Work instruction: Print all of the data exactly, with no line missing.

★ ★ ★ ★
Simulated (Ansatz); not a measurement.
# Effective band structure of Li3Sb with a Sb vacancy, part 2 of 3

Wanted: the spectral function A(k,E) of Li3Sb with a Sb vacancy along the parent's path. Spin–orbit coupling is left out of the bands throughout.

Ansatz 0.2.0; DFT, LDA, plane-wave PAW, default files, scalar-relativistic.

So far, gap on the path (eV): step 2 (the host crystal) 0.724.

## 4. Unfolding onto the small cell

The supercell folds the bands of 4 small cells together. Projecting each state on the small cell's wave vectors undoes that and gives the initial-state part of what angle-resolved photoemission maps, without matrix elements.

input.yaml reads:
★ ★ ★ ★

Answer area:
Simulated (Ansatz); not a measurement.
# Effective band structure of Li3Sb with a Sb vacancy, part 2 of 3

Wanted: the spectral function A(k,E) of Li3Sb with a Sb vacancy along the parent's path. Spin–orbit coupling is left out of the bands throughout.

Ansatz 0.2.0; DFT, LDA, plane-wave PAW, default files, scalar-relativistic.

So far, gap on the path (eV): step 2 (the host crystal) 0.724.

## 4. Unfolding onto the small cell

The supercell folds the bands of 4 small cells together. Projecting each state on the small cell's wave vectors undoes that and gives the initial-state part of what angle-resolved photoemission maps, without matrix elements.

input.yaml reads:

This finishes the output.